*** Dataset content Section Begins ***

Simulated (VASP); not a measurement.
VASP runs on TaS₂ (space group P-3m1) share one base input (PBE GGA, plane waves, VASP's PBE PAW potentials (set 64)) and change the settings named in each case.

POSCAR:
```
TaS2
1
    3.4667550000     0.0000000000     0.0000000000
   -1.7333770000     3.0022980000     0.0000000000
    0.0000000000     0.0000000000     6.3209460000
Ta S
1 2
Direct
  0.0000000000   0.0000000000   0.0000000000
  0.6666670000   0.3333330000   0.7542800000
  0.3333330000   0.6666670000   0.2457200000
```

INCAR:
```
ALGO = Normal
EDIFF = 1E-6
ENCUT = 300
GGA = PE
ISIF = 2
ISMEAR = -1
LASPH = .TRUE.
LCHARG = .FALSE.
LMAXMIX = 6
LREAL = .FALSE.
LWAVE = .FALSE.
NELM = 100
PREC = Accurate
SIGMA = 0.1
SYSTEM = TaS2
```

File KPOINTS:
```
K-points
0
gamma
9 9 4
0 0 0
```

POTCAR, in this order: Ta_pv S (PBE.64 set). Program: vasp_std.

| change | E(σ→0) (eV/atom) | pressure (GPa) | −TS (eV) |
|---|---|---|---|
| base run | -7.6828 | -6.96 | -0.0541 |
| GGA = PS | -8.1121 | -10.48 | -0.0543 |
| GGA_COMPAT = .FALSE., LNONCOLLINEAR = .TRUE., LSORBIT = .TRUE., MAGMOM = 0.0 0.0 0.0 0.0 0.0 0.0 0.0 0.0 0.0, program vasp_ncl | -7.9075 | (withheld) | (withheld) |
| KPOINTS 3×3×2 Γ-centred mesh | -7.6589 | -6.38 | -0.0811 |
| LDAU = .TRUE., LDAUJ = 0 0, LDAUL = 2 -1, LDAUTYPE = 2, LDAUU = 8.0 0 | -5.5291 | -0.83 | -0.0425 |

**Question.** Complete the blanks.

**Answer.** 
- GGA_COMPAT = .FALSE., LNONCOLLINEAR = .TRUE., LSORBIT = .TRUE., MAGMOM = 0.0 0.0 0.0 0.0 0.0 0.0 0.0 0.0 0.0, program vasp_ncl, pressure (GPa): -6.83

*** Dataset content Section Ends ***

Verbatim output is expected for the lines from the start of the data to the line in which "-10.48 | -0.0543 |" appears, both included.

→ **Solution**:
Simulated (VASP); not a measurement.
VASP runs on TaS₂ (space group P-3m1) share one base input (PBE GGA, plane waves, VASP's PBE PAW potentials (set 64)) and change the settings named in each case.

POSCAR:
```
TaS2
1
    3.4667550000     0.0000000000     0.0000000000
   -1.7333770000     3.0022980000     0.0000000000
    0.0000000000     0.0000000000     6.3209460000
Ta S
1 2
Direct
  0.0000000000   0.0000000000   0.0000000000
  0.6666670000   0.3333330000   0.7542800000
  0.3333330000   0.6666670000   0.2457200000
```

INCAR:
```
ALGO = Normal
EDIFF = 1E-6
ENCUT = 300
GGA = PE
ISIF = 2
ISMEAR = -1
LASPH = .TRUE.
LCHARG = .FALSE.
LMAXMIX = 6
LREAL = .FALSE.
LWAVE = .FALSE.
NELM = 100
PREC = Accurate
SIGMA = 0.1
SYSTEM = TaS2
```

File KPOINTS:
```
K-points
0
gamma
9 9 4
0 0 0
```

POTCAR, in this order: Ta_pv S (PBE.64 set). Program: vasp_std.

| change | E(σ→0) (eV/atom) | pressure (GPa) | −TS (eV) |
|---|---|---|---|
| base run | -7.6828 | -6.96 | -0.0541 |
| GGA = PS | -8.1121 | -10.48 | -0.0543 |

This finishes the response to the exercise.